GIVEN RECORDS |
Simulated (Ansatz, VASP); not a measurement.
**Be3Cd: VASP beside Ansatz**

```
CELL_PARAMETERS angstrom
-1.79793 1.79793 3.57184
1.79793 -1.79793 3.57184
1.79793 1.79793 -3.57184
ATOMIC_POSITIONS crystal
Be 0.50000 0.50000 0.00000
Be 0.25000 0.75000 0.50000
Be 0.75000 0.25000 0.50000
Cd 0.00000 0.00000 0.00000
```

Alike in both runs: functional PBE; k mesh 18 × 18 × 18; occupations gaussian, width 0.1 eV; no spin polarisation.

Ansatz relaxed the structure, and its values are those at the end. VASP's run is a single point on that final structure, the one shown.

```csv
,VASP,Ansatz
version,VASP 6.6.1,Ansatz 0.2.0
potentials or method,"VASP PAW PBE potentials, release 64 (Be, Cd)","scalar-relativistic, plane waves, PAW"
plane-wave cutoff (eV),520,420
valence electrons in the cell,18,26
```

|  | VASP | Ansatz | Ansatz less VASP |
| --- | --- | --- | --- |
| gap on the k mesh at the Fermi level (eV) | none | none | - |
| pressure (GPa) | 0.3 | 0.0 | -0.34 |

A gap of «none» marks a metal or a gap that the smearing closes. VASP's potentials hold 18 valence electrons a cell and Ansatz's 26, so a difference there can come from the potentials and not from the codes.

ACTION ITEM | Return the opening line of the data and every line after it through the line containing "0.0 | -0.34 |", please, exactly as written and with nothing added.

EXERCISE ANSWER |
Simulated (Ansatz, VASP); not a measurement.
**Be3Cd: VASP beside Ansatz**

```
CELL_PARAMETERS angstrom
-1.79793 1.79793 3.57184
1.79793 -1.79793 3.57184
1.79793 1.79793 -3.57184
ATOMIC_POSITIONS crystal
Be 0.50000 0.50000 0.00000
Be 0.25000 0.75000 0.50000
Be 0.75000 0.25000 0.50000
Cd 0.00000 0.00000 0.00000
```

Alike in both runs: functional PBE; k mesh 18 × 18 × 18; occupations gaussian, width 0.1 eV; no spin polarisation.

Ansatz relaxed the structure, and its values are those at the end. VASP's run is a single point on that final structure, the one shown.

```csv
,VASP,Ansatz
version,VASP 6.6.1,Ansatz 0.2.0
potentials or method,"VASP PAW PBE potentials, release 64 (Be, Cd)","scalar-relativistic, plane waves, PAW"
plane-wave cutoff (eV),520,420
valence electrons in the cell,18,26
```

|  | VASP | Ansatz | Ansatz less VASP |
| --- | --- | --- | --- |
| gap on the k mesh at the Fermi level (eV) | none | none | - |
| pressure (GPa) | 0.3 | 0.0 | -0.34 |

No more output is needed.